▶ Extracted records

+ + + + +

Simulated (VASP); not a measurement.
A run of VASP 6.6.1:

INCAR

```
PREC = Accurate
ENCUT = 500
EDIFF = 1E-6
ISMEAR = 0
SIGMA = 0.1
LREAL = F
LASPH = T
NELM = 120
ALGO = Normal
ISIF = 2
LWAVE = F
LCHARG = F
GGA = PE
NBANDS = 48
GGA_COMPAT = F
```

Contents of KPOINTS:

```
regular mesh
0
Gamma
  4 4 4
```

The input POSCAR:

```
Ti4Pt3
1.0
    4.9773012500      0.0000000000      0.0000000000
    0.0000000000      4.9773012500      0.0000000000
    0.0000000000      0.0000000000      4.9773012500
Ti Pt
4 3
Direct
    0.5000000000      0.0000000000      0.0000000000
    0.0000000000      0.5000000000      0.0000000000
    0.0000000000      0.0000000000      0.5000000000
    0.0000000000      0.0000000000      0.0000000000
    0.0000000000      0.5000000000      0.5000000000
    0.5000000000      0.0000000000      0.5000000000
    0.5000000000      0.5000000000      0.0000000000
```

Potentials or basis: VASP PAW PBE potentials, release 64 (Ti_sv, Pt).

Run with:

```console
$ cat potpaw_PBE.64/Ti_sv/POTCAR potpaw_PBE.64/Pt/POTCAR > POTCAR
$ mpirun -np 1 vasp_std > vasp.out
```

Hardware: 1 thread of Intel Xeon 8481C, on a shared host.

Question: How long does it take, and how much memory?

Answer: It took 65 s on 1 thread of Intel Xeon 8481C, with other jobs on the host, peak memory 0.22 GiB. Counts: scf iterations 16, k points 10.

+ + + + +

▶ Work task
All lines from the top of the data through the line containing "Question: How long" need to be retyped exactly, and nothing more.

▶ Written reply
Simulated (VASP); not a measurement.
A run of VASP 6.6.1:

INCAR

```
PREC = Accurate
ENCUT = 500
EDIFF = 1E-6
ISMEAR = 0
SIGMA = 0.1
LREAL = F
LASPH = T
NELM = 120
ALGO = Normal
ISIF = 2
LWAVE = F
LCHARG = F
GGA = PE
NBANDS = 48
GGA_COMPAT = F
```

Contents of KPOINTS:

```
regular mesh
0
Gamma
  4 4 4
```

The input POSCAR:

```
Ti4Pt3
1.0
    4.9773012500      0.0000000000      0.0000000000
    0.0000000000      4.9773012500      0.0000000000
    0.0000000000      0.0000000000      4.9773012500
Ti Pt
4 3
Direct
    0.5000000000      0.0000000000      0.0000000000
    0.0000000000      0.5000000000      0.0000000000
    0.0000000000      0.0000000000      0.5000000000
    0.0000000000      0.0000000000      0.0000000000
    0.0000000000      0.5000000000      0.5000000000
    0.5000000000      0.0000000000      0.5000000000
    0.5000000000      0.5000000000      0.0000000000
```

Potentials or basis: VASP PAW PBE potentials, release 64 (Ti_sv, Pt).

Run with:

```console
$ cat potpaw_PBE.64/Ti_sv/POTCAR potpaw_PBE.64/Pt/POTCAR > POTCAR
$ mpirun -np 1 vasp_std > vasp.out
```

Hardware: 1 thread of Intel Xeon 8481C, on a shared host.

Question: How long does it take, and how much memory?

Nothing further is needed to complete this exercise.